● INFORMATION GIVEN
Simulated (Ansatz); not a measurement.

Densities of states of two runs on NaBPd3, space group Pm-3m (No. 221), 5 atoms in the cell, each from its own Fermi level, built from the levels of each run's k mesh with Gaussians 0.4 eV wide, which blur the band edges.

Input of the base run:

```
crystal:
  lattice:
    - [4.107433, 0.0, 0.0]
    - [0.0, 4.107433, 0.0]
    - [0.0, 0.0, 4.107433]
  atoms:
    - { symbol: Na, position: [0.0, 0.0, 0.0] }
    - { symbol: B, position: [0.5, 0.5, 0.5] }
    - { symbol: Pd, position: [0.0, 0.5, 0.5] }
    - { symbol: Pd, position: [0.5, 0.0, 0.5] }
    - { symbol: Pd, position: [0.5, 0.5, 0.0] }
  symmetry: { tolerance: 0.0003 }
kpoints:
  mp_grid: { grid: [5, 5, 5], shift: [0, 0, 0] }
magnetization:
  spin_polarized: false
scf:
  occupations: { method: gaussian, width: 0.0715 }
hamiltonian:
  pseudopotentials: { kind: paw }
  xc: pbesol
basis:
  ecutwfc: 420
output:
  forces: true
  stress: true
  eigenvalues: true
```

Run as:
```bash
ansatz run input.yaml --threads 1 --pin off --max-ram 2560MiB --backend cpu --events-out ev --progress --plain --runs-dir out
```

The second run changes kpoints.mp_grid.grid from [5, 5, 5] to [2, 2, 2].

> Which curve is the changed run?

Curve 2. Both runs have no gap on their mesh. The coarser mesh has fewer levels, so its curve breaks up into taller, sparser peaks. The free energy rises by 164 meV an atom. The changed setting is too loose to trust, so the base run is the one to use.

● EXERCISE
Your task is to retype all of the records exactly.

● ANSWER SECTION
Simulated (Ansatz); not a measurement.

Densities of states of two runs on NaBPd3, space group Pm-3m (No. 221), 5 atoms in the cell, each from its own Fermi level, built from the levels of each run's k mesh with Gaussians 0.4 eV wide, which blur the band edges.

Input of the base run:

```
crystal:
  lattice:
    - [4.107433, 0.0, 0.0]
    - [0.0, 4.107433, 0.0]
    - [0.0, 0.0, 4.107433]
  atoms:
    - { symbol: Na, position: [0.0, 0.0, 0.0] }
    - { symbol: B, position: [0.5, 0.5, 0.5] }
    - { symbol: Pd, position: [0.0, 0.5, 0.5] }
    - { symbol: Pd, position: [0.5, 0.0, 0.5] }
    - { symbol: Pd, position: [0.5, 0.5, 0.0] }
  symmetry: { tolerance: 0.0003 }
kpoints:
  mp_grid: { grid: [5, 5, 5], shift: [0, 0, 0] }
magnetization:
  spin_polarized: false
scf:
  occupations: { method: gaussian, width: 0.0715 }
hamiltonian:
  pseudopotentials: { kind: paw }
  xc: pbesol
basis:
  ecutwfc: 420
output:
  forces: true
  stress: true
  eigenvalues: true
```

Run as:
```bash
ansatz run input.yaml --threads 1 --pin off --max-ram 2560MiB --backend cpu --events-out ev --progress --plain --runs-dir out
```

The second run changes kpoints.mp_grid.grid from [5, 5, 5] to [2, 2, 2].

> Which curve is the changed run?

Curve 2. Both runs have no gap on their mesh. The coarser mesh has fewer levels, so its curve breaks up into taller, sparser peaks. The free energy rises by 164 meV an atom. The changed setting is too loose to trust, so the base run is the one to use.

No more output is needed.